### Work order
Using the data beneath this instruction, retype only the lines from the one that contains "A density cutoff" down to the one that contains "The input was", both included, exactly as they appear.

(Beginning of Available data)

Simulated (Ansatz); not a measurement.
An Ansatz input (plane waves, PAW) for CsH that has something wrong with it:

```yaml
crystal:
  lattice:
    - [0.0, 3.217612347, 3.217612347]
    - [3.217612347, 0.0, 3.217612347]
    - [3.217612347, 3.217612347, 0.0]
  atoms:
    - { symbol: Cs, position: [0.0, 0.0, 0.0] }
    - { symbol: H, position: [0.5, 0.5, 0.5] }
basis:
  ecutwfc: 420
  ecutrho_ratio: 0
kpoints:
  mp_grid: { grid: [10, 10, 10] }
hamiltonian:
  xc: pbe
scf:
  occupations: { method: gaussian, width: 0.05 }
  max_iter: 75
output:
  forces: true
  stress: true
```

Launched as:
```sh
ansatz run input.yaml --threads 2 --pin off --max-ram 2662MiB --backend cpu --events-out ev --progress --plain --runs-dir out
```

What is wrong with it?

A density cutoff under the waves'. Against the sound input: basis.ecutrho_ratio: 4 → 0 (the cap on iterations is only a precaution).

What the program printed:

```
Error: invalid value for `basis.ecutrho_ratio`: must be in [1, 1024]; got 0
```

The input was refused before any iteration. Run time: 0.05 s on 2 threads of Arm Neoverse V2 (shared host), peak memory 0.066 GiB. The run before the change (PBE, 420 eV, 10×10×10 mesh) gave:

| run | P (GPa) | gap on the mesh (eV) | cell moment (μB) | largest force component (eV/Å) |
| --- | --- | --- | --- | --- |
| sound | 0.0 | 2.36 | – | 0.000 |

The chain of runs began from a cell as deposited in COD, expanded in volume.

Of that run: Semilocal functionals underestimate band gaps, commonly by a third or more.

(End of Available data)

### Exercise response
A density cutoff under the waves'. Against the sound input: basis.ecutrho_ratio: 4 → 0 (the cap on iterations is only a precaution).

What the program printed:

```
Error: invalid value for `basis.ecutrho_ratio`: must be in [1, 1024]; got 0
```

The input was refused before any iteration. Run time: 0.05 s on 2 threads of Arm Neoverse V2 (shared host), peak memory 0.066 GiB. The run before the change (PBE, 420 eV, 10×10×10 mesh) gave:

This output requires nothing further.